━━━ Dataset excerpts ━━━

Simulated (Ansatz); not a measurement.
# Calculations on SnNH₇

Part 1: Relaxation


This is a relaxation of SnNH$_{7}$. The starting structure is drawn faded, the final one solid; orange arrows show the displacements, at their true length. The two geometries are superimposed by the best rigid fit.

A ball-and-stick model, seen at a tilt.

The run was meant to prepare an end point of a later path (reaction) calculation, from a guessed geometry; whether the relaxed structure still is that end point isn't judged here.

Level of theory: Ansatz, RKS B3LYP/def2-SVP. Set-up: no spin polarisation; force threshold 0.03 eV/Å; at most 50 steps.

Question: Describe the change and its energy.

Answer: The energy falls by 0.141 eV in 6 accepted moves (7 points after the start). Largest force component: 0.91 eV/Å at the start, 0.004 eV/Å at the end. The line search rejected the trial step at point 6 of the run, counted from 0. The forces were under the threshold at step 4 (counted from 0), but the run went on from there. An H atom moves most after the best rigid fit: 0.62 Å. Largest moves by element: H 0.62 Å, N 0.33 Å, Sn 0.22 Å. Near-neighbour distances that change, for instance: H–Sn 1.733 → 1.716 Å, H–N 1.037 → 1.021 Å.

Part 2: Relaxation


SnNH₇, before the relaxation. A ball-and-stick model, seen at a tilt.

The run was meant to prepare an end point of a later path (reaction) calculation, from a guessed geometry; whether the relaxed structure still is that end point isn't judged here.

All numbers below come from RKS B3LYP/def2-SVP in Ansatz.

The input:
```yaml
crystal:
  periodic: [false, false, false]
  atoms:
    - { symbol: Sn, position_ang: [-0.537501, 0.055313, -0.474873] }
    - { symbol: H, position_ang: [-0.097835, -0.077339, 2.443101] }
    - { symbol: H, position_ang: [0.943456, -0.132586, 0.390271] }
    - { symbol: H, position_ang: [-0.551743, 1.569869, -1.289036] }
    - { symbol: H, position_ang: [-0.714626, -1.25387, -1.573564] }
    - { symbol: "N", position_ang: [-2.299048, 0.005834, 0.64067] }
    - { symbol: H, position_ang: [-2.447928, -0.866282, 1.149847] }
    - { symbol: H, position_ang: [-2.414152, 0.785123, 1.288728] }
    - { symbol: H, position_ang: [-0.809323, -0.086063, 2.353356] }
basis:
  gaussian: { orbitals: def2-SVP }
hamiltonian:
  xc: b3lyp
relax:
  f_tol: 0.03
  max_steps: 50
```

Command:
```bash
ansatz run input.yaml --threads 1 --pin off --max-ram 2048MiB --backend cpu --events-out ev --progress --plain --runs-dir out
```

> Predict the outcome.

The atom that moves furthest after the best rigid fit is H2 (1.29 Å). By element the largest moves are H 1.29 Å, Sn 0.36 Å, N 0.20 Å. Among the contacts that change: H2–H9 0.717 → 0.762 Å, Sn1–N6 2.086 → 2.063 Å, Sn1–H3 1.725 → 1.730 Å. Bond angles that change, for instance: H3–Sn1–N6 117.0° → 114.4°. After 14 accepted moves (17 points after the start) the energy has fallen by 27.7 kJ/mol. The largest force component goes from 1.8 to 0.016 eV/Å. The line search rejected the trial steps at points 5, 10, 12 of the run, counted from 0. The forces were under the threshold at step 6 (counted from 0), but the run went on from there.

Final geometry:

━━━

* [Assignment]
Return only the lines spanning from the first line of the material through the line with "Question: Describe the change and its energy.", copied exactly, both ends kept.

* [Exercise response]
Simulated (Ansatz); not a measurement.
# Calculations on SnNH₇

Part 1: Relaxation


This is a relaxation of SnNH$_{7}$. The starting structure is drawn faded, the final one solid; orange arrows show the displacements, at their true length. The two geometries are superimposed by the best rigid fit.

A ball-and-stick model, seen at a tilt.

The run was meant to prepare an end point of a later path (reaction) calculation, from a guessed geometry; whether the relaxed structure still is that end point isn't judged here.

Level of theory: Ansatz, RKS B3LYP/def2-SVP. Set-up: no spin polarisation; force threshold 0.03 eV/Å; at most 50 steps.

Question: Describe the change and its energy.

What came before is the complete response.